..............................

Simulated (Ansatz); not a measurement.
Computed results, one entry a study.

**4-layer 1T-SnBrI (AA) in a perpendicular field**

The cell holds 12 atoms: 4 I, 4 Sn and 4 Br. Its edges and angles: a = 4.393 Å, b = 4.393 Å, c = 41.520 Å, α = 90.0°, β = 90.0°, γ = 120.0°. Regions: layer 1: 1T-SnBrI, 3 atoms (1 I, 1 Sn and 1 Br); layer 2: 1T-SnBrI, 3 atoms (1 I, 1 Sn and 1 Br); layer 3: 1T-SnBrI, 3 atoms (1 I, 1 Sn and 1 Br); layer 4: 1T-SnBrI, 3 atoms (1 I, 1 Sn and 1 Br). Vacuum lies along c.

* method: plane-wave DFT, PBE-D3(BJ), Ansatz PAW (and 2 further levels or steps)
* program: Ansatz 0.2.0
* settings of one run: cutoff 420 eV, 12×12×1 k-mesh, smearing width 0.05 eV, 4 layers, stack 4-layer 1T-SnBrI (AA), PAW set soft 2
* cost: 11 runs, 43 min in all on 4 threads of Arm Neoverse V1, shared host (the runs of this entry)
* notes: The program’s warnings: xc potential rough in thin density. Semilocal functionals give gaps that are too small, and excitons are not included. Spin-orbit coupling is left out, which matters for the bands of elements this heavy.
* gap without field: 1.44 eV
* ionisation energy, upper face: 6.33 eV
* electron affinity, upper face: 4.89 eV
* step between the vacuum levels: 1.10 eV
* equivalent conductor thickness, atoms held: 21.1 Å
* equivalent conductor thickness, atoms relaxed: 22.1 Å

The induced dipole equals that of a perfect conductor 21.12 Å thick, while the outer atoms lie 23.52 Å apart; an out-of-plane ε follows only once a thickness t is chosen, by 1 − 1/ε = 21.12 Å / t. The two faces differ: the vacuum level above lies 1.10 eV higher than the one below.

..............................

- Assigned task: Send back exactly the lines of the listing above starting at the one with "PAW set soft 2" and ending at the one with "elements this heavy.", inclusive, and no others.

- Written response:
* settings of one run: cutoff 420 eV, 12×12×1 k-mesh, smearing width 0.05 eV, 4 layers, stack 4-layer 1T-SnBrI (AA), PAW set soft 2
* cost: 11 runs, 43 min in all on 4 threads of Arm Neoverse V1, shared host (the runs of this entry)
* notes: The program’s warnings: xc potential rough in thin density. Semilocal functionals give gaps that are too small, and excitons are not included. Spin-orbit coupling is left out, which matters for the bands of elements this heavy.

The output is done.